Task item: Return every entry exactly.

☆ ☆ ☆

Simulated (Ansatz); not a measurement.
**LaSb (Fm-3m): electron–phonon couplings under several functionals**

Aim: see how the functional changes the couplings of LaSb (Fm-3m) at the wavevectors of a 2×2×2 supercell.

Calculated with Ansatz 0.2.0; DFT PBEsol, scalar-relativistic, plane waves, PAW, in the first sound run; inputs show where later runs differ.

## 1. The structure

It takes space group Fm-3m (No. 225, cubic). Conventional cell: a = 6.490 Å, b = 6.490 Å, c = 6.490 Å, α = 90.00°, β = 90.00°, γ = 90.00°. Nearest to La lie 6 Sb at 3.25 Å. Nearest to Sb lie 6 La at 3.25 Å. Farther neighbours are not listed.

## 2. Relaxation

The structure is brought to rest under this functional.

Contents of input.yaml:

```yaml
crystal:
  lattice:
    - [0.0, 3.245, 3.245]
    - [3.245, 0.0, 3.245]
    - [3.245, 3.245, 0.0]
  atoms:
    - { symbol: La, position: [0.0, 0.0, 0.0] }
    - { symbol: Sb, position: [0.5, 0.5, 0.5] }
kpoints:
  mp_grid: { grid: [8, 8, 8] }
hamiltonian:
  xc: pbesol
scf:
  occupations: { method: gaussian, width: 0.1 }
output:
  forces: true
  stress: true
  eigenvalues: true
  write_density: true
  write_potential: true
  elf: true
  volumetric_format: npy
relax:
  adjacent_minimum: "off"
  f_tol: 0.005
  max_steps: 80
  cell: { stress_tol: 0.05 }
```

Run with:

☆ ☆ ☆

Answer space:
Simulated (Ansatz); not a measurement.
**LaSb (Fm-3m): electron–phonon couplings under several functionals**

Aim: see how the functional changes the couplings of LaSb (Fm-3m) at the wavevectors of a 2×2×2 supercell.

Calculated with Ansatz 0.2.0; DFT PBEsol, scalar-relativistic, plane waves, PAW, in the first sound run; inputs show where later runs differ.

## 1. The structure

It takes space group Fm-3m (No. 225, cubic). Conventional cell: a = 6.490 Å, b = 6.490 Å, c = 6.490 Å, α = 90.00°, β = 90.00°, γ = 90.00°. Nearest to La lie 6 Sb at 3.25 Å. Nearest to Sb lie 6 La at 3.25 Å. Farther neighbours are not listed.

## 2. Relaxation

The structure is brought to rest under this functional.

Contents of input.yaml:

```yaml
crystal:
  lattice:
    - [0.0, 3.245, 3.245]
    - [3.245, 0.0, 3.245]
    - [3.245, 3.245, 0.0]
  atoms:
    - { symbol: La, position: [0.0, 0.0, 0.0] }
    - { symbol: Sb, position: [0.5, 0.5, 0.5] }
kpoints:
  mp_grid: { grid: [8, 8, 8] }
hamiltonian:
  xc: pbesol
scf:
  occupations: { method: gaussian, width: 0.1 }
output:
  forces: true
  stress: true
  eigenvalues: true
  write_density: true
  write_potential: true
  elf: true
  volumetric_format: npy
relax:
  adjacent_minimum: "off"
  f_tol: 0.005
  max_steps: 80
  cell: { stress_tol: 0.05 }
```

Run with:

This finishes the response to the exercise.